○ ○ ○ ○

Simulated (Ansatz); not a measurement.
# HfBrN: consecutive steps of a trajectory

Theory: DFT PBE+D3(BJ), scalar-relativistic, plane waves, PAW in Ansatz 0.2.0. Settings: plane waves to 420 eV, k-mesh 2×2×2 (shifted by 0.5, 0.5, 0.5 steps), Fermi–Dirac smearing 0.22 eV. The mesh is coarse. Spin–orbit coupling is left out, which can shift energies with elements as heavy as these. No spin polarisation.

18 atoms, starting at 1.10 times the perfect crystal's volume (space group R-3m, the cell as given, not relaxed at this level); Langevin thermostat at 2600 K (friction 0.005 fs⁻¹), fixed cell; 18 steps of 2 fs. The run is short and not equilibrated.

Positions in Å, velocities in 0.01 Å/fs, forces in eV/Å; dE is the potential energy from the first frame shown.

○ ○ ○ ○

- WORK REQUEST
From the listing above, the lines starting with the one that has "Theory: DFT PBE+D3(BJ), scalar-relativistic, plane" and running through the one that has "18 atoms, starting" should be copied exactly, ends included.

- RESPONSE BOX
Theory: DFT PBE+D3(BJ), scalar-relativistic, plane waves, PAW in Ansatz 0.2.0. Settings: plane waves to 420 eV, k-mesh 2×2×2 (shifted by 0.5, 0.5, 0.5 steps), Fermi–Dirac smearing 0.22 eV. The mesh is coarse. Spin–orbit coupling is left out, which can shift energies with elements as heavy as these. No spin polarisation.

18 atoms, starting at 1.10 times the perfect crystal's volume (space group R-3m, the cell as given, not relaxed at this level); Langevin thermostat at 2600 K (friction 0.005 fs⁻¹), fixed cell; 18 steps of 2 fs. The run is short and not equilibrated.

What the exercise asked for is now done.